**Dataset entries**
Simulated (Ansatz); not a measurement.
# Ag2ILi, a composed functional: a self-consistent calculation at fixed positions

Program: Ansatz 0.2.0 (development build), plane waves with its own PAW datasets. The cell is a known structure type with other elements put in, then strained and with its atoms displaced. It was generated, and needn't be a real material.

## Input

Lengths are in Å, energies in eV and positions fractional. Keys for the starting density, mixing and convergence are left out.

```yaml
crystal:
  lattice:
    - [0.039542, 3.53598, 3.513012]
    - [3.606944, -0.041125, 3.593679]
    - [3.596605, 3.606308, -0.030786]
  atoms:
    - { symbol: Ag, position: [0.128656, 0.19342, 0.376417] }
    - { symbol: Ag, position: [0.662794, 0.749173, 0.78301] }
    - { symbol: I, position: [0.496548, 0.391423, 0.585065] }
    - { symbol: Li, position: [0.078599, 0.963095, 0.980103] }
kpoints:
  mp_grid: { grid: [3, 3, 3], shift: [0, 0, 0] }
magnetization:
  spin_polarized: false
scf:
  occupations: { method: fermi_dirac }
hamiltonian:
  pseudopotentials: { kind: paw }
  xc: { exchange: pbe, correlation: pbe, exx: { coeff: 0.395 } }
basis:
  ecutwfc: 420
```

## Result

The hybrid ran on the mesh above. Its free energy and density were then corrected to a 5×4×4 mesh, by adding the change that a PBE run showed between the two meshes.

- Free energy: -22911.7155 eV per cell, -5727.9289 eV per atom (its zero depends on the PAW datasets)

**Work order**
Set down each line exactly as it appears in the data.

**Exercise response**
Simulated (Ansatz); not a measurement.
# Ag2ILi, a composed functional: a self-consistent calculation at fixed positions

Program: Ansatz 0.2.0 (development build), plane waves with its own PAW datasets. The cell is a known structure type with other elements put in, then strained and with its atoms displaced. It was generated, and needn't be a real material.

## Input

Lengths are in Å, energies in eV and positions fractional. Keys for the starting density, mixing and convergence are left out.

```yaml
crystal:
  lattice:
    - [0.039542, 3.53598, 3.513012]
    - [3.606944, -0.041125, 3.593679]
    - [3.596605, 3.606308, -0.030786]
  atoms:
    - { symbol: Ag, position: [0.128656, 0.19342, 0.376417] }
    - { symbol: Ag, position: [0.662794, 0.749173, 0.78301] }
    - { symbol: I, position: [0.496548, 0.391423, 0.585065] }
    - { symbol: Li, position: [0.078599, 0.963095, 0.980103] }
kpoints:
  mp_grid: { grid: [3, 3, 3], shift: [0, 0, 0] }
magnetization:
  spin_polarized: false
scf:
  occupations: { method: fermi_dirac }
hamiltonian:
  pseudopotentials: { kind: paw }
  xc: { exchange: pbe, correlation: pbe, exx: { coeff: 0.395 } }
basis:
  ecutwfc: 420
```

## Result

The hybrid ran on the mesh above. Its free energy and density were then corrected to a 5×4×4 mesh, by adding the change that a PBE run showed between the two meshes.

- Free energy: -22911.7155 eV per cell, -5727.9289 eV per atom (its zero depends on the PAW datasets)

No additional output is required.